▶ SUPPLIED RECORDS
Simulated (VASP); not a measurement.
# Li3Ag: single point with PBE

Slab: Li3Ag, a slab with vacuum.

▶ BRIEF
For each record above, write it out again exactly.

▶ RESPONSE AREA
Simulated (VASP); not a measurement.
# Li3Ag: single point with PBE

Slab: Li3Ag, a slab with vacuum.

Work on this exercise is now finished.